### WORK ORDER
Reproduce all of the data word for word.

### RECORD EXTRACTS
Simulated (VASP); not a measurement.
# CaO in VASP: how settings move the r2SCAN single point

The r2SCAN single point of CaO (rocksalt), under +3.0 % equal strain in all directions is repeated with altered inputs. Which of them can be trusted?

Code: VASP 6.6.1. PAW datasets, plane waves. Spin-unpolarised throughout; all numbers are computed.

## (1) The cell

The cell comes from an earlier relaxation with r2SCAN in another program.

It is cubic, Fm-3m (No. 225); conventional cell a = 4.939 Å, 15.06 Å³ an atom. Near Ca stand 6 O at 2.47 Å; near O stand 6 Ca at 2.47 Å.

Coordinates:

### EXERCISE SOLUTION
Simulated (VASP); not a measurement.
# CaO in VASP: how settings move the r2SCAN single point

The r2SCAN single point of CaO (rocksalt), under +3.0 % equal strain in all directions is repeated with altered inputs. Which of them can be trusted?

Code: VASP 6.6.1. PAW datasets, plane waves. Spin-unpolarised throughout; all numbers are computed.

## (1) The cell

The cell comes from an earlier relaxation with r2SCAN in another program.

It is cubic, Fm-3m (No. 225); conventional cell a = 4.939 Å, 15.06 Å³ an atom. Near Ca stand 6 O at 2.47 Å; near O stand 6 Ca at 2.47 Å.

Coordinates:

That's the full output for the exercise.